Data extract:
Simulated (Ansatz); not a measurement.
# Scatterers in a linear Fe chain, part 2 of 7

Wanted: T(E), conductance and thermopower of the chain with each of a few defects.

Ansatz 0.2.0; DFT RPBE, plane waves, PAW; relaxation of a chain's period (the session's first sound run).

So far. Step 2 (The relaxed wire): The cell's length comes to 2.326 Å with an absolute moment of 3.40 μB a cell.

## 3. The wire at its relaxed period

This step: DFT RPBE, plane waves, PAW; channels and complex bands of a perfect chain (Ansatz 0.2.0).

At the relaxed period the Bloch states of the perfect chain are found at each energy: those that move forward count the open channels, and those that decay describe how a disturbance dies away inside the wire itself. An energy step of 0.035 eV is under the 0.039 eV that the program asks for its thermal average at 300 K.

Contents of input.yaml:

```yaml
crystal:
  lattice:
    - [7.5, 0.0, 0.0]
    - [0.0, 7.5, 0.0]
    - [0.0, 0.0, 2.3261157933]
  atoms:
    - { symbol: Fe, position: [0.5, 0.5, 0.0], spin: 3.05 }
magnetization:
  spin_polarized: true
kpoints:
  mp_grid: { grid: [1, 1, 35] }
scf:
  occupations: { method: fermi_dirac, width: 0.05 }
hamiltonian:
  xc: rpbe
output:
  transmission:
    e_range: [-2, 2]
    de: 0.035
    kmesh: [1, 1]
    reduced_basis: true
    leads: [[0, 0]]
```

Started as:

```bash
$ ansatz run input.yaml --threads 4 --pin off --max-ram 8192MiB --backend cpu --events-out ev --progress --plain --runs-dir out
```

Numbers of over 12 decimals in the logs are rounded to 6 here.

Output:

Work item: Using the entries above, extract exactly the span from the line with "Ansatz 0.2.0; DFT" to the line with "This step: DFT", both lines included; leave out everything else.

Exercise answer:
Ansatz 0.2.0; DFT RPBE, plane waves, PAW; relaxation of a chain's period (the session's first sound run).

So far. Step 2 (The relaxed wire): The cell's length comes to 2.326 Å with an absolute moment of 3.40 μB a cell.

## 3. The wire at its relaxed period

This step: DFT RPBE, plane waves, PAW; channels and complex bands of a perfect chain (Ansatz 0.2.0).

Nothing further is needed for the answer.